Repeat each entry in full, exactly.

....
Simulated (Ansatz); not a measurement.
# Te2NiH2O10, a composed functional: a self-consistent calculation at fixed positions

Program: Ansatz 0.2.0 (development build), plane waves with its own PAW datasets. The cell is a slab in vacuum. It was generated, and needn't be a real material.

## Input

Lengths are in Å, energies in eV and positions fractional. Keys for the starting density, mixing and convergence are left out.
....

RESULT:
Simulated (Ansatz); not a measurement.
# Te2NiH2O10, a composed functional: a self-consistent calculation at fixed positions

Program: Ansatz 0.2.0 (development build), plane waves with its own PAW datasets. The cell is a slab in vacuum. It was generated, and needn't be a real material.

## Input

Lengths are in Å, energies in eV and positions fractional. Keys for the starting density, mixing and convergence are left out.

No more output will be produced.